* _Excerpted records_:
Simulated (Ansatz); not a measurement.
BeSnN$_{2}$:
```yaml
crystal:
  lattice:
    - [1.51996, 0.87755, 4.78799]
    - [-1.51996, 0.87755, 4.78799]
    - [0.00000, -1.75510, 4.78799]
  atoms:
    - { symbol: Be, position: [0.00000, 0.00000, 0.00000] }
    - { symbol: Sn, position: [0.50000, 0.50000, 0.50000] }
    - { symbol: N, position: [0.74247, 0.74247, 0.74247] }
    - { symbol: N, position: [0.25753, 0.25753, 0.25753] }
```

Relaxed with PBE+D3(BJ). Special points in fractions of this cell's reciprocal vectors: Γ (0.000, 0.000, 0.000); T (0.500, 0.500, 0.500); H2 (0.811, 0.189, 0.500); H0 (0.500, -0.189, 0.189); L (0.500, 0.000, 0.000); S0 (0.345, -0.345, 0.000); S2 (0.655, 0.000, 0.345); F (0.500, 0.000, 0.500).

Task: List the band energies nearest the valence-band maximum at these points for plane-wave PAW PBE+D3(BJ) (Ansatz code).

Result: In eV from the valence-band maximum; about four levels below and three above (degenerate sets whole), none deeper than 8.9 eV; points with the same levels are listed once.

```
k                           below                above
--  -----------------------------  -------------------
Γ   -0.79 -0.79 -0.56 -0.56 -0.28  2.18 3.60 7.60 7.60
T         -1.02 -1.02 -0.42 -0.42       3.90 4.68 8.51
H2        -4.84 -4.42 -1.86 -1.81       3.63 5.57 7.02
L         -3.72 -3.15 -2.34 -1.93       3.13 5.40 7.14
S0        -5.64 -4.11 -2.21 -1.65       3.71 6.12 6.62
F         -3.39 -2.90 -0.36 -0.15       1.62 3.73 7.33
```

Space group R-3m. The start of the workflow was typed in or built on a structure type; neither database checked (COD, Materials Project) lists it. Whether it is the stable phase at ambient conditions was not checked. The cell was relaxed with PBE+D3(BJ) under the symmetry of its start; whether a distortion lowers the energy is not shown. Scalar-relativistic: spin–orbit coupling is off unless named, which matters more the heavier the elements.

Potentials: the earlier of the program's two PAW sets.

* _Activity_: Lines after the one containing "Space group R-3m." are left out; every line from the start of the entries through that line is restated word for word.

* _Response area_:
Simulated (Ansatz); not a measurement.
BeSnN$_{2}$:
```yaml
crystal:
  lattice:
    - [1.51996, 0.87755, 4.78799]
    - [-1.51996, 0.87755, 4.78799]
    - [0.00000, -1.75510, 4.78799]
  atoms:
    - { symbol: Be, position: [0.00000, 0.00000, 0.00000] }
    - { symbol: Sn, position: [0.50000, 0.50000, 0.50000] }
    - { symbol: N, position: [0.74247, 0.74247, 0.74247] }
    - { symbol: N, position: [0.25753, 0.25753, 0.25753] }
```

Relaxed with PBE+D3(BJ). Special points in fractions of this cell's reciprocal vectors: Γ (0.000, 0.000, 0.000); T (0.500, 0.500, 0.500); H2 (0.811, 0.189, 0.500); H0 (0.500, -0.189, 0.189); L (0.500, 0.000, 0.000); S0 (0.345, -0.345, 0.000); S2 (0.655, 0.000, 0.345); F (0.500, 0.000, 0.500).

Task: List the band energies nearest the valence-band maximum at these points for plane-wave PAW PBE+D3(BJ) (Ansatz code).

Result: In eV from the valence-band maximum; about four levels below and three above (degenerate sets whole), none deeper than 8.9 eV; points with the same levels are listed once.

```
k                           below                above
--  -----------------------------  -------------------
Γ   -0.79 -0.79 -0.56 -0.56 -0.28  2.18 3.60 7.60 7.60
T         -1.02 -1.02 -0.42 -0.42       3.90 4.68 8.51
H2        -4.84 -4.42 -1.86 -1.81       3.63 5.57 7.02
L         -3.72 -3.15 -2.34 -1.93       3.13 5.40 7.14
S0        -5.64 -4.11 -2.21 -1.65       3.71 6.12 6.62
F         -3.39 -2.90 -0.36 -0.15       1.62 3.73 7.33
```

Space group R-3m. The start of the workflow was typed in or built on a structure type; neither database checked (COD, Materials Project) lists it. Whether it is the stable phase at ambient conditions was not checked. The cell was relaxed with PBE+D3(BJ) under the symmetry of its start; whether a distortion lowers the energy is not shown. Scalar-relativistic: spin–orbit coupling is off unless named, which matters more the heavier the elements.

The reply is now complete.